################

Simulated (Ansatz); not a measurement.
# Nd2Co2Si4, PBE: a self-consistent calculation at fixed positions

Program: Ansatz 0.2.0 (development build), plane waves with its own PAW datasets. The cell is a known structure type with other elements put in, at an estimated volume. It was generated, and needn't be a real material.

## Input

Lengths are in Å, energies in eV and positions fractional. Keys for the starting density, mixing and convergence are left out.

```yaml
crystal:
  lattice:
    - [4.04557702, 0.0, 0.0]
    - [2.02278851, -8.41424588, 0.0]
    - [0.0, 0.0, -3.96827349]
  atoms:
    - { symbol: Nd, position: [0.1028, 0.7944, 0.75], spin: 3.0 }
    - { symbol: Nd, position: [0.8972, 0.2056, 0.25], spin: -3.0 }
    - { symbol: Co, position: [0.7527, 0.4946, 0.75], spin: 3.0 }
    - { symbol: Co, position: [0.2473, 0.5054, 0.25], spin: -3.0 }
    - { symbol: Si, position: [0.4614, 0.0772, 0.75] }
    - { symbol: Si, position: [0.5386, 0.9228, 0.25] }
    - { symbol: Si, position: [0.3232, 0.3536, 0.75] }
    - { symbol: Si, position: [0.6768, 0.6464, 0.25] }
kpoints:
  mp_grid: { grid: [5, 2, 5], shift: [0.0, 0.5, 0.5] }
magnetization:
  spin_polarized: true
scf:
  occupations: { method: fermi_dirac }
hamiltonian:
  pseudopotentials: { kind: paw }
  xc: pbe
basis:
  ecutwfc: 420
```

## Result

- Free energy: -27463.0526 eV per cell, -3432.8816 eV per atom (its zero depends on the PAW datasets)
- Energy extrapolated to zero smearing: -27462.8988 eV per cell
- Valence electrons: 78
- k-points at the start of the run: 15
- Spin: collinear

################

Work order » Give the entries again in full, exactly as they were written above.

Expected answer »
Simulated (Ansatz); not a measurement.
# Nd2Co2Si4, PBE: a self-consistent calculation at fixed positions

Program: Ansatz 0.2.0 (development build), plane waves with its own PAW datasets. The cell is a known structure type with other elements put in, at an estimated volume. It was generated, and needn't be a real material.

## Input

Lengths are in Å, energies in eV and positions fractional. Keys for the starting density, mixing and convergence are left out.

```yaml
crystal:
  lattice:
    - [4.04557702, 0.0, 0.0]
    - [2.02278851, -8.41424588, 0.0]
    - [0.0, 0.0, -3.96827349]
  atoms:
    - { symbol: Nd, position: [0.1028, 0.7944, 0.75], spin: 3.0 }
    - { symbol: Nd, position: [0.8972, 0.2056, 0.25], spin: -3.0 }
    - { symbol: Co, position: [0.7527, 0.4946, 0.75], spin: 3.0 }
    - { symbol: Co, position: [0.2473, 0.5054, 0.25], spin: -3.0 }
    - { symbol: Si, position: [0.4614, 0.0772, 0.75] }
    - { symbol: Si, position: [0.5386, 0.9228, 0.25] }
    - { symbol: Si, position: [0.3232, 0.3536, 0.75] }
    - { symbol: Si, position: [0.6768, 0.6464, 0.25] }
kpoints:
  mp_grid: { grid: [5, 2, 5], shift: [0.0, 0.5, 0.5] }
magnetization:
  spin_polarized: true
scf:
  occupations: { method: fermi_dirac }
hamiltonian:
  pseudopotentials: { kind: paw }
  xc: pbe
basis:
  ecutwfc: 420
```

## Result

- Free energy: -27463.0526 eV per cell, -3432.8816 eV per atom (its zero depends on the PAW datasets)
- Energy extrapolated to zero smearing: -27462.8988 eV per cell
- Valence electrons: 78
- k-points at the start of the run: 15
- Spin: collinear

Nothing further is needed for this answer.